- DATA RECORDS -
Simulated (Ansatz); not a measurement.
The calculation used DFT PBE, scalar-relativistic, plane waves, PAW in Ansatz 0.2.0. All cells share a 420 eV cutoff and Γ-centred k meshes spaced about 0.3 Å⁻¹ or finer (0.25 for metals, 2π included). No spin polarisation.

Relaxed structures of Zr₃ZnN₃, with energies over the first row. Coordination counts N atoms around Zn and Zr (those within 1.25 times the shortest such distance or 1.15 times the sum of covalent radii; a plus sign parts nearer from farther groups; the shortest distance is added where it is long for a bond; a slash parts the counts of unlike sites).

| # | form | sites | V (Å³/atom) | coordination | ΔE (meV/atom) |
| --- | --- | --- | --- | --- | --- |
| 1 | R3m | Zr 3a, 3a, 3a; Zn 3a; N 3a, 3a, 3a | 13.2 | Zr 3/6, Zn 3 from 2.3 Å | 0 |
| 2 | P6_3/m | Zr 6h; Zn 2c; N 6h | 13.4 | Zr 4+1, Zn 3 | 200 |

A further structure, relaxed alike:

- REQUIREMENT -
The lines of the data, from the first through the one containing "Zn 3 | 200 |", are to be transcribed exactly.

- EXERCISE ANSWER -
Simulated (Ansatz); not a measurement.
The calculation used DFT PBE, scalar-relativistic, plane waves, PAW in Ansatz 0.2.0. All cells share a 420 eV cutoff and Γ-centred k meshes spaced about 0.3 Å⁻¹ or finer (0.25 for metals, 2π included). No spin polarisation.

Relaxed structures of Zr₃ZnN₃, with energies over the first row. Coordination counts N atoms around Zn and Zr (those within 1.25 times the shortest such distance or 1.15 times the sum of covalent radii; a plus sign parts nearer from farther groups; the shortest distance is added where it is long for a bond; a slash parts the counts of unlike sites).

| # | form | sites | V (Å³/atom) | coordination | ΔE (meV/atom) |
| --- | --- | --- | --- | --- | --- |
| 1 | R3m | Zr 3a, 3a, 3a; Zn 3a; N 3a, 3a, 3a | 13.2 | Zr 3/6, Zn 3 from 2.3 Å | 0 |
| 2 | P6_3/m | Zr 6h; Zn 2c; N 6h | 13.4 | Zr 4+1, Zn 3 | 200 |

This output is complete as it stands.